Work order: Give back the entries exactly, ending with the "VASP 6.6.1; r2SCAN, no" line.

-- Opening Marker --

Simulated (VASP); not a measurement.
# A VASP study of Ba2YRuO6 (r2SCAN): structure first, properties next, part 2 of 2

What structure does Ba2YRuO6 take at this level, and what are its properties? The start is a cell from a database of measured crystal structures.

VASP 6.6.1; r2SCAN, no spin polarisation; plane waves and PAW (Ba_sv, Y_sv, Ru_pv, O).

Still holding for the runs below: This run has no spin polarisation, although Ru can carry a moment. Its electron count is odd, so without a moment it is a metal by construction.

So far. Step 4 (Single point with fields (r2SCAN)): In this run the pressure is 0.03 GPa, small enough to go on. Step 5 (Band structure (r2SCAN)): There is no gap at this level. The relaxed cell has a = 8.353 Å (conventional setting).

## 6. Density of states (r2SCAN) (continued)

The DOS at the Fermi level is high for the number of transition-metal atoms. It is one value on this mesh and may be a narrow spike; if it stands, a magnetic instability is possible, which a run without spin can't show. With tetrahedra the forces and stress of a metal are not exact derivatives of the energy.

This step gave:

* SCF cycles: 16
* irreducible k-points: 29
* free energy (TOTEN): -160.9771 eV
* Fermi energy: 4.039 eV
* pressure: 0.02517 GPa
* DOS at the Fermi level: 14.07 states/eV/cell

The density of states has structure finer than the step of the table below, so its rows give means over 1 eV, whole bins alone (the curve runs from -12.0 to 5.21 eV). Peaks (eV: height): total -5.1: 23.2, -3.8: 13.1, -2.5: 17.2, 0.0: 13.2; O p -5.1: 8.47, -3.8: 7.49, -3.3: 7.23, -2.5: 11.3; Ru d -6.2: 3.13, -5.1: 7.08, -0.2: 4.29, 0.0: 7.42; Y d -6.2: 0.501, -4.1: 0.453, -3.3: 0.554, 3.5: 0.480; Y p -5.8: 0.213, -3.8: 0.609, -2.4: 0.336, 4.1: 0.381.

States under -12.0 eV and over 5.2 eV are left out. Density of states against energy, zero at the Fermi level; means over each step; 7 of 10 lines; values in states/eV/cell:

-- Closing Marker --

Task answer:
Simulated (VASP); not a measurement.
# A VASP study of Ba2YRuO6 (r2SCAN): structure first, properties next, part 2 of 2

What structure does Ba2YRuO6 take at this level, and what are its properties? The start is a cell from a database of measured crystal structures.

VASP 6.6.1; r2SCAN, no spin polarisation; plane waves and PAW (Ba_sv, Y_sv, Ru_pv, O).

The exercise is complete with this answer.